——

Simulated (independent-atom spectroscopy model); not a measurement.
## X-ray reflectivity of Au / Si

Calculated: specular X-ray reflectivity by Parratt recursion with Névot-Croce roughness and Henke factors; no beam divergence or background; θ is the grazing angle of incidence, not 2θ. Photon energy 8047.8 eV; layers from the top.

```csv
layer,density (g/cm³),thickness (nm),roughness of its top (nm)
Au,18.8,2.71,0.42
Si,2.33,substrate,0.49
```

——

### ASSIGNMENT
Retype all of the lines shown above, keeping each one exact.

### TASK ANSWER
Simulated (independent-atom spectroscopy model); not a measurement.
## X-ray reflectivity of Au / Si

Calculated: specular X-ray reflectivity by Parratt recursion with Névot-Croce roughness and Henke factors; no beam divergence or background; θ is the grazing angle of incidence, not 2θ. Photon energy 8047.8 eV; layers from the top.

```csv
layer,density (g/cm³),thickness (nm),roughness of its top (nm)
Au,18.8,2.71,0.42
Si,2.33,substrate,0.49
```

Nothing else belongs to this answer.